Work item: Only the first line of the listing and the lines after it, up to and including the one containing "# BaLu4Sn3, r2SCAN: a", should be retyped exactly.

▽

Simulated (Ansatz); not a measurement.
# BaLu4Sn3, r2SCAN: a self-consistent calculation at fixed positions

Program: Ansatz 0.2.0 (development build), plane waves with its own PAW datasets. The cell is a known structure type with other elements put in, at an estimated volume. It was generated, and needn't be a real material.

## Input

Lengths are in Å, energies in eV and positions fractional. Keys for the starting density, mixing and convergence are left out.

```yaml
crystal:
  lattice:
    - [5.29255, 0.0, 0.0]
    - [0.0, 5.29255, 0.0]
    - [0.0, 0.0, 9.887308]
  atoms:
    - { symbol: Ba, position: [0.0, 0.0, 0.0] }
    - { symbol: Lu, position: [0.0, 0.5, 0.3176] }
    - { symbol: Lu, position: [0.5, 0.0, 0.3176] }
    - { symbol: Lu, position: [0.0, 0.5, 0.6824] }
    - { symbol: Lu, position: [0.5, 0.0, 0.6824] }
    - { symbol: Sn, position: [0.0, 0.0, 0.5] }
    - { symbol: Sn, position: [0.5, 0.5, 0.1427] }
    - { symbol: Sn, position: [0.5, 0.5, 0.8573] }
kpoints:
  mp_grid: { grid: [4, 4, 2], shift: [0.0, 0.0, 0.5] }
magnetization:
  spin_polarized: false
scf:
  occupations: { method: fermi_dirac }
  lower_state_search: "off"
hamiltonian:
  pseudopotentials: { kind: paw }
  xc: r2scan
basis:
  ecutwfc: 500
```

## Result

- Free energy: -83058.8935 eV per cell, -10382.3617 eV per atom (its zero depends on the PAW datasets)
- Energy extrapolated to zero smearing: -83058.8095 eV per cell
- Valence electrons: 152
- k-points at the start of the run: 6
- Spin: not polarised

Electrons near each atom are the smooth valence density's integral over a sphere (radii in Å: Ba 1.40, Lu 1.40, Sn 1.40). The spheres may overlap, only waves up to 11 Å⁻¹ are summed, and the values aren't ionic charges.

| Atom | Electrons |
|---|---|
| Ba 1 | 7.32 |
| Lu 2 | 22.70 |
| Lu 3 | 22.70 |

△

Task response:
Simulated (Ansatz); not a measurement.
# BaLu4Sn3, r2SCAN: a self-consistent calculation at fixed positions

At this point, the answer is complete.